====

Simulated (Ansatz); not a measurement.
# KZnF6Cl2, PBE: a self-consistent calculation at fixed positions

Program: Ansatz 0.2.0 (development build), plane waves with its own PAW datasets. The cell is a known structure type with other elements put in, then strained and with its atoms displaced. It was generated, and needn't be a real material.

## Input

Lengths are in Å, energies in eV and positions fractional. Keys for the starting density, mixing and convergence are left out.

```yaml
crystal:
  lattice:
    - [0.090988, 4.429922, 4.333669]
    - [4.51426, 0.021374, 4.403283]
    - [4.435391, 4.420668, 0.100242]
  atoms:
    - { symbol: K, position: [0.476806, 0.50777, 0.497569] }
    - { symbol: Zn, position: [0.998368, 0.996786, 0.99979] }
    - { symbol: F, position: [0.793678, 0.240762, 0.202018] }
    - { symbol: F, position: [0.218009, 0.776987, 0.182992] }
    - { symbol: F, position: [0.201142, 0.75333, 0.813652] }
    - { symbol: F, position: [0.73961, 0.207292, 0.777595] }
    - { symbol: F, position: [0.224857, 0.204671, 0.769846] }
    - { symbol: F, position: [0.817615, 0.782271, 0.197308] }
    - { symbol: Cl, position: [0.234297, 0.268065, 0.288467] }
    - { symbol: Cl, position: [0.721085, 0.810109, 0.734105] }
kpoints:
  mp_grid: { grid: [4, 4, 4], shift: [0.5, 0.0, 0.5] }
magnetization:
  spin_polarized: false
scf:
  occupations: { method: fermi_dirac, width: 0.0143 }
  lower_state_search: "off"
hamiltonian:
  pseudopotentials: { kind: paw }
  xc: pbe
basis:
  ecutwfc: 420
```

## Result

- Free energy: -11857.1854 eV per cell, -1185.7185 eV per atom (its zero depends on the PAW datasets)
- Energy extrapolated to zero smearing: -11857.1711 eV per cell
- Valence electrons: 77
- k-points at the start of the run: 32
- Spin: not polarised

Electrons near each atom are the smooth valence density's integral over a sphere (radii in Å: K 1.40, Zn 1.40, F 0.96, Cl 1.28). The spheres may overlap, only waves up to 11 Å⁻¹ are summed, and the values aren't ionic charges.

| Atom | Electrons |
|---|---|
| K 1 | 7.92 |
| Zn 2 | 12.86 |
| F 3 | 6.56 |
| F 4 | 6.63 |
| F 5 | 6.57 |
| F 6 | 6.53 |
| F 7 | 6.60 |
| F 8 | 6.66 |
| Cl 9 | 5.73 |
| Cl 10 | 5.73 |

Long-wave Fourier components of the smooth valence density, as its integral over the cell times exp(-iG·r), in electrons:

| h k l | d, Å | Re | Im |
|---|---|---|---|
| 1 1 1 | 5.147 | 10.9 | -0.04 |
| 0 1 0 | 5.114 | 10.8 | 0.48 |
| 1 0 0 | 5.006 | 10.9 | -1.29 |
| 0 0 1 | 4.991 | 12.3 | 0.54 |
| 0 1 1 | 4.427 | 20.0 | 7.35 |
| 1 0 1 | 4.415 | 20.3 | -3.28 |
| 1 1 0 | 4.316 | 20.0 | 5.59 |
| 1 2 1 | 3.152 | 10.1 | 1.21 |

====

■ **Required action**: Between the first line of the entries above and the line with "# KZnF6Cl2, PBE: a", both included, copy every line exactly and nothing outside that range.

■ **Response box**:
Simulated (Ansatz); not a measurement.
# KZnF6Cl2, PBE: a self-consistent calculation at fixed positions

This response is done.